Record extracts =
/---
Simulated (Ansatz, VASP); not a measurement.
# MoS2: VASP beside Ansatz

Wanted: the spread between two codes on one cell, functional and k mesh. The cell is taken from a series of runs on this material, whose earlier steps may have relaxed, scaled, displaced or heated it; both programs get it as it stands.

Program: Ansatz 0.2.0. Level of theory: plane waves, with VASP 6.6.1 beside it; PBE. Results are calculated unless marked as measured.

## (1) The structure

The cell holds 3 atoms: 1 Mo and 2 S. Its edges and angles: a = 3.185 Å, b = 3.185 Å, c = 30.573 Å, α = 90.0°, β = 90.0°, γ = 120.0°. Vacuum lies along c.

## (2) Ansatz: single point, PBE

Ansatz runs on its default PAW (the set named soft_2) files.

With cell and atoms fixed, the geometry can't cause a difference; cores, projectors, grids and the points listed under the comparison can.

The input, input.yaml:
\---

Work order = Reproduce each record exactly as it appears.

Written answer =
Simulated (Ansatz, VASP); not a measurement.
# MoS2: VASP beside Ansatz

Wanted: the spread between two codes on one cell, functional and k mesh. The cell is taken from a series of runs on this material, whose earlier steps may have relaxed, scaled, displaced or heated it; both programs get it as it stands.

Program: Ansatz 0.2.0. Level of theory: plane waves, with VASP 6.6.1 beside it; PBE. Results are calculated unless marked as measured.

## (1) The structure

The cell holds 3 atoms: 1 Mo and 2 S. Its edges and angles: a = 3.185 Å, b = 3.185 Å, c = 30.573 Å, α = 90.0°, β = 90.0°, γ = 120.0°. Vacuum lies along c.

## (2) Ansatz: single point, PBE

Ansatz runs on its default PAW (the set named soft_2) files.

With cell and atoms fixed, the geometry can't cause a difference; cores, projectors, grids and the points listed under the comparison can.

The input, input.yaml:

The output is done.